DATASET RECORDS START

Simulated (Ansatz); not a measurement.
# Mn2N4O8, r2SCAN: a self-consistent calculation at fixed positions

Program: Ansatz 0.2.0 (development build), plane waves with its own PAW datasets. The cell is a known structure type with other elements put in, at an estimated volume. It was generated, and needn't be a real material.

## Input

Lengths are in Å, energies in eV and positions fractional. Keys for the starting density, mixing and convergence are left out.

DATASET RECORDS END

> TASK ITEM
Nothing may be omitted or altered; reproduce all of the entries.

> ANSWER SECTION
Simulated (Ansatz); not a measurement.
# Mn2N4O8, r2SCAN: a self-consistent calculation at fixed positions

Program: Ansatz 0.2.0 (development build), plane waves with its own PAW datasets. The cell is a known structure type with other elements put in, at an estimated volume. It was generated, and needn't be a real material.

## Input

Lengths are in Å, energies in eV and positions fractional. Keys for the starting density, mixing and convergence are left out.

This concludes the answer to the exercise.